**Required action**. With no additions or omissions, print the listing that follows.

________________
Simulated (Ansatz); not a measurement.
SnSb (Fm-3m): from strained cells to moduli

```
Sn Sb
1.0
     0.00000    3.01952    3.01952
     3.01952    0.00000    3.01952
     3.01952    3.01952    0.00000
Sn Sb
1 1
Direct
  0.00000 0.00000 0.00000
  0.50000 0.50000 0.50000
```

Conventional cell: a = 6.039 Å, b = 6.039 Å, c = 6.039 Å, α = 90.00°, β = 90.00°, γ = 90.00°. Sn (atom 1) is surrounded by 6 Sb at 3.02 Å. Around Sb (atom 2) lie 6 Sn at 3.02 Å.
________________

**Answer space**.
Simulated (Ansatz); not a measurement.
SnSb (Fm-3m): from strained cells to moduli

```
Sn Sb
1.0
     0.00000    3.01952    3.01952
     3.01952    0.00000    3.01952
     3.01952    3.01952    0.00000
Sn Sb
1 1
Direct
  0.00000 0.00000 0.00000
  0.50000 0.50000 0.50000
```

Conventional cell: a = 6.039 Å, b = 6.039 Å, c = 6.039 Å, α = 90.00°, β = 90.00°, γ = 90.00°. Sn (atom 1) is surrounded by 6 Sb at 3.02 Å. Around Sb (atom 2) lie 6 Sn at 3.02 Å.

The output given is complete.